------------------------------------------------------------------------
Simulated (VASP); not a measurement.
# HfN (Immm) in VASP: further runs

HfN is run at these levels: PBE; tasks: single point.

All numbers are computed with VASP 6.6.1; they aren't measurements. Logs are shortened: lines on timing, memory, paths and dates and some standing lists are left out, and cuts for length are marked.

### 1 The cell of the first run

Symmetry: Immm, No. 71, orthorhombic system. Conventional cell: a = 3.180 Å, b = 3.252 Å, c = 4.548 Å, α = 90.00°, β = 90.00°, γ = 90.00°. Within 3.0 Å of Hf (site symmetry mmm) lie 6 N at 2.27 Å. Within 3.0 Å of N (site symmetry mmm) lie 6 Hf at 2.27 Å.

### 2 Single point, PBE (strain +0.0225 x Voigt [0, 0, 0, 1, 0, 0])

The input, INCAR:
------------------------------------------------------------------------

ACTIVITY
Write each record out again exactly.

WRITTEN REPLY
Simulated (VASP); not a measurement.
# HfN (Immm) in VASP: further runs

HfN is run at these levels: PBE; tasks: single point.

All numbers are computed with VASP 6.6.1; they aren't measurements. Logs are shortened: lines on timing, memory, paths and dates and some standing lists are left out, and cuts for length are marked.

### 1 The cell of the first run

Symmetry: Immm, No. 71, orthorhombic system. Conventional cell: a = 3.180 Å, b = 3.252 Å, c = 4.548 Å, α = 90.00°, β = 90.00°, γ = 90.00°. Within 3.0 Å of Hf (site symmetry mmm) lie 6 N at 2.27 Å. Within 3.0 Å of N (site symmetry mmm) lie 6 Hf at 2.27 Å.

### 2 Single point, PBE (strain +0.0225 x Voigt [0, 0, 0, 1, 0, 0])

The input, INCAR:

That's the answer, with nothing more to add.